....
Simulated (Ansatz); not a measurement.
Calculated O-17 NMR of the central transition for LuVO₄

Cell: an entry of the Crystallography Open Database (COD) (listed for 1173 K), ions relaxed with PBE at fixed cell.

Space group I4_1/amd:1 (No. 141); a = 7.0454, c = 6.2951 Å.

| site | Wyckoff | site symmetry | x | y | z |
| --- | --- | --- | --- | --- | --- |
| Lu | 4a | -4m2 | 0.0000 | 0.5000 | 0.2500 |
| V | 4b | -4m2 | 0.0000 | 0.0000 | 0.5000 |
....

What is needed here is an exact transcription of the records above.

Your response:
Simulated (Ansatz); not a measurement.
Calculated O-17 NMR of the central transition for LuVO₄

Cell: an entry of the Crystallography Open Database (COD) (listed for 1173 K), ions relaxed with PBE at fixed cell.

Space group I4_1/amd:1 (No. 141); a = 7.0454, c = 6.2951 Å.

| site | Wyckoff | site symmetry | x | y | z |
| --- | --- | --- | --- | --- | --- |
| Lu | 4a | -4m2 | 0.0000 | 0.5000 | 0.2500 |
| V | 4b | -4m2 | 0.0000 | 0.0000 | 0.5000 |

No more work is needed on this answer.